**ASSIGNED TASK**
Repeat the first line of the listing and each line after it, exactly, through the line containing "## X-ray reflectivity".

·····

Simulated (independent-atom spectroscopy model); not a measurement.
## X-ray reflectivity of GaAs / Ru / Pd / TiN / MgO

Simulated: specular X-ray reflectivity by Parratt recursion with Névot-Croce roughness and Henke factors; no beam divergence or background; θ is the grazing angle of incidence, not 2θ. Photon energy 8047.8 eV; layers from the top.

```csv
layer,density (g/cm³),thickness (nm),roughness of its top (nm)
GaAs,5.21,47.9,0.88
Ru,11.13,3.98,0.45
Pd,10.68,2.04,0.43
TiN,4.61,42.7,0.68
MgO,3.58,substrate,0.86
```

·····

**EXERCISE OUTPUT**
Simulated (independent-atom spectroscopy model); not a measurement.
## X-ray reflectivity of GaAs / Ru / Pd / TiN / MgO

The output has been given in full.